Copy the first line of the material below and every later line through the line containing "The workflow started", without any other output.

..............................

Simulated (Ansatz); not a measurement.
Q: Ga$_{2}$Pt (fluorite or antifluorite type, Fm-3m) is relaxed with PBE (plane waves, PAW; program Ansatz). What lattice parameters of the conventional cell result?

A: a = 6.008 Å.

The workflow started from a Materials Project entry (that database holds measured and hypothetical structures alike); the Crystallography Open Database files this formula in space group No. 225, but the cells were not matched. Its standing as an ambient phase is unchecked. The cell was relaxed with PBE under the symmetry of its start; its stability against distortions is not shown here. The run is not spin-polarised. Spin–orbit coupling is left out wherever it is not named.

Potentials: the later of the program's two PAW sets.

..............................

## Exercise response
Simulated (Ansatz); not a measurement.
Q: Ga$_{2}$Pt (fluorite or antifluorite type, Fm-3m) is relaxed with PBE (plane waves, PAW; program Ansatz). What lattice parameters of the conventional cell result?

A: a = 6.008 Å.

The workflow started from a Materials Project entry (that database holds measured and hypothetical structures alike); the Crystallography Open Database files this formula in space group No. 225, but the cells were not matched. Its standing as an ambient phase is unchecked. The cell was relaxed with PBE under the symmetry of its start; its stability against distortions is not shown here. The run is not spin-polarised. Spin–orbit coupling is left out wherever it is not named.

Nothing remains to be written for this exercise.